The listing below must be copied exactly and in full.

DATA EXCERPTS:
-=-=-
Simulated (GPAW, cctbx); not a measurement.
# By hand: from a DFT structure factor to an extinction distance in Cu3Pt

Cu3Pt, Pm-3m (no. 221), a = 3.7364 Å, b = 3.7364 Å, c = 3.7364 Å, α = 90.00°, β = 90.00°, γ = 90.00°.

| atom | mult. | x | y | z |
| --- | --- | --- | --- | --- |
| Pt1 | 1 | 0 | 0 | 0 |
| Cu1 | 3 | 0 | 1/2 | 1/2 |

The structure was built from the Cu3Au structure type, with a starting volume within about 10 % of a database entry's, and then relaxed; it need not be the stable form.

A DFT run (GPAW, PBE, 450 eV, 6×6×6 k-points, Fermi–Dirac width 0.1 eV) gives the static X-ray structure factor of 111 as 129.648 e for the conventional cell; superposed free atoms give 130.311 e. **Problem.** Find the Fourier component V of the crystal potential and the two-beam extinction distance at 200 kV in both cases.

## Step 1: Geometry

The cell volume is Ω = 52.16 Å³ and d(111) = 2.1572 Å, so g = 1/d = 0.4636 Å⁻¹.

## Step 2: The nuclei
-=-=-

EXERCISE SOLUTION:
Simulated (GPAW, cctbx); not a measurement.
# By hand: from a DFT structure factor to an extinction distance in Cu3Pt

Cu3Pt, Pm-3m (no. 221), a = 3.7364 Å, b = 3.7364 Å, c = 3.7364 Å, α = 90.00°, β = 90.00°, γ = 90.00°.

| atom | mult. | x | y | z |
| --- | --- | --- | --- | --- |
| Pt1 | 1 | 0 | 0 | 0 |
| Cu1 | 3 | 0 | 1/2 | 1/2 |

The structure was built from the Cu3Au structure type, with a starting volume within about 10 % of a database entry's, and then relaxed; it need not be the stable form.

A DFT run (GPAW, PBE, 450 eV, 6×6×6 k-points, Fermi–Dirac width 0.1 eV) gives the static X-ray structure factor of 111 as 129.648 e for the conventional cell; superposed free atoms give 130.311 e. **Problem.** Find the Fourier component V of the crystal potential and the two-beam extinction distance at 200 kV in both cases.

## Step 1: Geometry

The cell volume is Ω = 52.16 Å³ and d(111) = 2.1572 Å, so g = 1/d = 0.4636 Å⁻¹.

## Step 2: The nuclei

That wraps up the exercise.